* **WORK INSTRUCTION**:
Every line between the top of the data below and the line with "W (Im-3m, 1", both ends included, must be retyped exactly.

* **RECORD SET**:
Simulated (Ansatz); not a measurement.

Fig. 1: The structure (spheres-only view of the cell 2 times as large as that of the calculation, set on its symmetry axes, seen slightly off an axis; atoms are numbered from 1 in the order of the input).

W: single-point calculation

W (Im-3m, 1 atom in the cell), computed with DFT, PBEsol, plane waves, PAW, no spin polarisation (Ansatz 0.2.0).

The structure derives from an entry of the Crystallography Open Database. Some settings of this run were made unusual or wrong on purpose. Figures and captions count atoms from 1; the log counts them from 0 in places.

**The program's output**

* **WRITTEN RESPONSE**:
Simulated (Ansatz); not a measurement.

Fig. 1: The structure (spheres-only view of the cell 2 times as large as that of the calculation, set on its symmetry axes, seen slightly off an axis; atoms are numbered from 1 in the order of the input).

W: single-point calculation

W (Im-3m, 1 atom in the cell), computed with DFT, PBEsol, plane waves, PAW, no spin polarisation (Ansatz 0.2.0).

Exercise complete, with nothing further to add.